Of the lines listed below, return exactly those that run from the line containing "condensed (%) |" through the line containing "2.5 | gas only | 0.0 |", both included.

- Material shown:
-- Opening Marker --
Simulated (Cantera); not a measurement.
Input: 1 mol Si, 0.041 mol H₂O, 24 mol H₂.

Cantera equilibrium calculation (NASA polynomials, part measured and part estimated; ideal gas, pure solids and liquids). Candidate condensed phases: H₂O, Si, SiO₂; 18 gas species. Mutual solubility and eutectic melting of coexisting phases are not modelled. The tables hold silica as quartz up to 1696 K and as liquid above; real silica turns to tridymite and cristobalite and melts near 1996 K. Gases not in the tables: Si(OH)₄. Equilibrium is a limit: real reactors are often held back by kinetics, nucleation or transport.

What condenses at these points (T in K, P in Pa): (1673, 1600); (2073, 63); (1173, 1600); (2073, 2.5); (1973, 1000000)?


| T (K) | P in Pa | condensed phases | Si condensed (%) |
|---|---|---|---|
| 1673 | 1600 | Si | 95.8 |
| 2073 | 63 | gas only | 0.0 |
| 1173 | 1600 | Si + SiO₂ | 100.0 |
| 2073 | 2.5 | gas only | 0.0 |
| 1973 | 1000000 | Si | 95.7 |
-- Closing Marker --

- Exercise output:
| T (K) | P in Pa | condensed phases | Si condensed (%) |
|---|---|---|---|
| 1673 | 1600 | Si | 95.8 |
| 2073 | 63 | gas only | 0.0 |
| 1173 | 1600 | Si + SiO₂ | 100.0 |
| 2073 | 2.5 | gas only | 0.0 |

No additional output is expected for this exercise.